* Work task
A word-for-word restatement of the whole listing is the expected answer.

=== Section Start ===
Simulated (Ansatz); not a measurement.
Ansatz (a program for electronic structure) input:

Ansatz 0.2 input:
=== Section End ===

* Written answer
Simulated (Ansatz); not a measurement.
Ansatz (a program for electronic structure) input:

Ansatz 0.2 input:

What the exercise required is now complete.